Source data:
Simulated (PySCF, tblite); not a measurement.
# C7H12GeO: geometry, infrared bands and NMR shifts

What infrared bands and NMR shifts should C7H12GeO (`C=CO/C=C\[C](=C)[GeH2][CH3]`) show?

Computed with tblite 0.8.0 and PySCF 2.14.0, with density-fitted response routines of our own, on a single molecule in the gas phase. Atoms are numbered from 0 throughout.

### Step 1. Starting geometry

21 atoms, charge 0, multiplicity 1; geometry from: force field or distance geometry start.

Action item: Please set down the material above once more, word for word.

Written reply:
Simulated (PySCF, tblite); not a measurement.
# C7H12GeO: geometry, infrared bands and NMR shifts

What infrared bands and NMR shifts should C7H12GeO (`C=CO/C=C\[C](=C)[GeH2][CH3]`) show?

Computed with tblite 0.8.0 and PySCF 2.14.0, with density-fitted response routines of our own, on a single molecule in the gas phase. Atoms are numbered from 0 throughout.

### Step 1. Starting geometry

21 atoms, charge 0, multiplicity 1; geometry from: force field or distance geometry start.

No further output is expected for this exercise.